Material provided:
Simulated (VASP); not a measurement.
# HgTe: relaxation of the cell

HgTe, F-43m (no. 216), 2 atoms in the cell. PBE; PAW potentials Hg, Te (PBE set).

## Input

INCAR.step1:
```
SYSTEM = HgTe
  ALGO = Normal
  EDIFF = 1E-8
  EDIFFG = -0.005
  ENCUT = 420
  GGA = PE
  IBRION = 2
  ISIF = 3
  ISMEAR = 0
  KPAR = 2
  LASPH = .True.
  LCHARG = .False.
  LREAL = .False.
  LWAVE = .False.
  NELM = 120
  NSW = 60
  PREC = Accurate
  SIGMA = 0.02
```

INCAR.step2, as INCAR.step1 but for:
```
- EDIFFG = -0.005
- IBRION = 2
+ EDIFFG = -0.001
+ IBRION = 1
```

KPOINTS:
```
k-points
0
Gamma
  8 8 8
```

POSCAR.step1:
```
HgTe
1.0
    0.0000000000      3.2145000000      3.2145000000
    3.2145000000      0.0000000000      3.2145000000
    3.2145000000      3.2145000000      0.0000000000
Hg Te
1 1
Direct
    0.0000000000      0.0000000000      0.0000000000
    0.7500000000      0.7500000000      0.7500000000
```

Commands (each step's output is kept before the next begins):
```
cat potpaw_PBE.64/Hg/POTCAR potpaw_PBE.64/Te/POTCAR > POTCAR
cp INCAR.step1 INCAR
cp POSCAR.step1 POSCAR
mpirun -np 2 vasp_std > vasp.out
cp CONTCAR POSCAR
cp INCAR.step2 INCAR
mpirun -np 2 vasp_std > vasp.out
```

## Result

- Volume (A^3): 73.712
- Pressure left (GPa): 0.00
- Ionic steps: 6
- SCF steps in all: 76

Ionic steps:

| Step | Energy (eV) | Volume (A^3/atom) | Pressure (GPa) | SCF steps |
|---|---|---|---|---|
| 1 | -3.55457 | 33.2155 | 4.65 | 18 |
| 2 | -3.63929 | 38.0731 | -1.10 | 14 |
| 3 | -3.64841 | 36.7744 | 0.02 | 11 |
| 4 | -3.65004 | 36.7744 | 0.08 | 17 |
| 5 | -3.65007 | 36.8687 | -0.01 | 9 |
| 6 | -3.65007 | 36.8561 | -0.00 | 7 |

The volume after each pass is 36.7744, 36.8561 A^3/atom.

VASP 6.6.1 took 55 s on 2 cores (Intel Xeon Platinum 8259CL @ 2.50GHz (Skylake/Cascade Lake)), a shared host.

Activity: Nothing beyond the line containing "36.8687 | -0.01 | 9 |" is to be output; the lines above, from the first one onward to that line, are to be transcribed exactly.

Exercise result:
Simulated (VASP); not a measurement.
# HgTe: relaxation of the cell

HgTe, F-43m (no. 216), 2 atoms in the cell. PBE; PAW potentials Hg, Te (PBE set).

## Input

INCAR.step1:
```
SYSTEM = HgTe
  ALGO = Normal
  EDIFF = 1E-8
  EDIFFG = -0.005
  ENCUT = 420
  GGA = PE
  IBRION = 2
  ISIF = 3
  ISMEAR = 0
  KPAR = 2
  LASPH = .True.
  LCHARG = .False.
  LREAL = .False.
  LWAVE = .False.
  NELM = 120
  NSW = 60
  PREC = Accurate
  SIGMA = 0.02
```

INCAR.step2, as INCAR.step1 but for:
```
- EDIFFG = -0.005
- IBRION = 2
+ EDIFFG = -0.001
+ IBRION = 1
```

KPOINTS:
```
k-points
0
Gamma
  8 8 8
```

POSCAR.step1:
```
HgTe
1.0
    0.0000000000      3.2145000000      3.2145000000
    3.2145000000      0.0000000000      3.2145000000
    3.2145000000      3.2145000000      0.0000000000
Hg Te
1 1
Direct
    0.0000000000      0.0000000000      0.0000000000
    0.7500000000      0.7500000000      0.7500000000
```

Commands (each step's output is kept before the next begins):
```
cat potpaw_PBE.64/Hg/POTCAR potpaw_PBE.64/Te/POTCAR > POTCAR
cp INCAR.step1 INCAR
cp POSCAR.step1 POSCAR
mpirun -np 2 vasp_std > vasp.out
cp CONTCAR POSCAR
cp INCAR.step2 INCAR
mpirun -np 2 vasp_std > vasp.out
```

## Result

- Volume (A^3): 73.712
- Pressure left (GPa): 0.00
- Ionic steps: 6
- SCF steps in all: 76

Ionic steps:

| Step | Energy (eV) | Volume (A^3/atom) | Pressure (GPa) | SCF steps |
|---|---|---|---|---|
| 1 | -3.55457 | 33.2155 | 4.65 | 18 |
| 2 | -3.63929 | 38.0731 | -1.10 | 14 |
| 3 | -3.64841 | 36.7744 | 0.02 | 11 |
| 4 | -3.65004 | 36.7744 | 0.08 | 17 |
| 5 | -3.65007 | 36.8687 | -0.01 | 9 |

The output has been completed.